- _Brief_:
Repeat exactly the lines from the start of the records below through the line that contains "How many bonds of each kind are drawn?", including both.

◇ ◇ ◇
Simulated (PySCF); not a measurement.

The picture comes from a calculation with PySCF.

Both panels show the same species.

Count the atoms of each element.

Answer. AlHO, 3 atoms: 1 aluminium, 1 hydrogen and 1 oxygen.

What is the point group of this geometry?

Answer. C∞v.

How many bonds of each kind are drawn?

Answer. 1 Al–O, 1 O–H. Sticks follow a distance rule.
◇ ◇ ◇

- _Exercise answer_:
Simulated (PySCF); not a measurement.

The picture comes from a calculation with PySCF.

Both panels show the same species.

Count the atoms of each element.

Answer. AlHO, 3 atoms: 1 aluminium, 1 hydrogen and 1 oxygen.

What is the point group of this geometry?

Answer. C∞v.

How many bonds of each kind are drawn?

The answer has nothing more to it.